BRIEF
Return only the stretch of the material below that begins with the line containing "Question: What does" and ends with the line containing "Energies are extrapolated to zero smearing.", exactly; both of those lines belong to it.

BEGIN
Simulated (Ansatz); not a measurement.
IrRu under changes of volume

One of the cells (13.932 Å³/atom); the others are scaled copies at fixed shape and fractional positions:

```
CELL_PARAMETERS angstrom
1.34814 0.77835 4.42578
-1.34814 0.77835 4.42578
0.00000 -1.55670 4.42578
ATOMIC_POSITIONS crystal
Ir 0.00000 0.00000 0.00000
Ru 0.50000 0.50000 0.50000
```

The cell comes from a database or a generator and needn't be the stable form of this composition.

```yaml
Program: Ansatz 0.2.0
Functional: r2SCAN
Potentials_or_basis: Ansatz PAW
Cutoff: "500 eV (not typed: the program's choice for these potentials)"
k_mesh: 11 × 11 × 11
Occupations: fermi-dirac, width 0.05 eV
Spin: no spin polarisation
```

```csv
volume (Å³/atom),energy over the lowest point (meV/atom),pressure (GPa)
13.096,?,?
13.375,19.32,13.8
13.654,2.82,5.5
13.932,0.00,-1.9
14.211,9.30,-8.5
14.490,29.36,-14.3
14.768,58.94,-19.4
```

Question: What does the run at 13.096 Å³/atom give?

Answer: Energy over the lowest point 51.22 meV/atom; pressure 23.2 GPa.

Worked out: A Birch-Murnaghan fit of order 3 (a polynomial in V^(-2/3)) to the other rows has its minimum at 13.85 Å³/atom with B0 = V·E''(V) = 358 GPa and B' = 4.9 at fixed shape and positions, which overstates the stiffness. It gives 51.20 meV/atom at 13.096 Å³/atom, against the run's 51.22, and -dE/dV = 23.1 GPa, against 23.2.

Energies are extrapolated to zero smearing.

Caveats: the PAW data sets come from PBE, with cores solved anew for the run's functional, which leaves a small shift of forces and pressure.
END

PROBLEM SOLUTION
Question: What does the run at 13.096 Å³/atom give?

Answer: Energy over the lowest point 51.22 meV/atom; pressure 23.2 GPa.

Worked out: A Birch-Murnaghan fit of order 3 (a polynomial in V^(-2/3)) to the other rows has its minimum at 13.85 Å³/atom with B0 = V·E''(V) = 358 GPa and B' = 4.9 at fixed shape and positions, which overstates the stiffness. It gives 51.20 meV/atom at 13.096 Å³/atom, against the run's 51.22, and -dE/dV = 23.1 GPa, against 23.2.

Energies are extrapolated to zero smearing.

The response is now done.